## Work task:
Nothing in the records may change. Output them all exactly.

## Data:
▬▬▬▬▬▬▬▬▬▬

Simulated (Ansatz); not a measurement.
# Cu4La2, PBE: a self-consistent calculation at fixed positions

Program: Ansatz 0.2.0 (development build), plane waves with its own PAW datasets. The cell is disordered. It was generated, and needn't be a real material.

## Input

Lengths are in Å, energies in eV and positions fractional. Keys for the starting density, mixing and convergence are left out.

▬▬▬▬▬▬▬▬▬▬

## Written response:
Simulated (Ansatz); not a measurement.
# Cu4La2, PBE: a self-consistent calculation at fixed positions

Program: Ansatz 0.2.0 (development build), plane waves with its own PAW datasets. The cell is disordered. It was generated, and needn't be a real material.

## Input

Lengths are in Å, energies in eV and positions fractional. Keys for the starting density, mixing and convergence are left out.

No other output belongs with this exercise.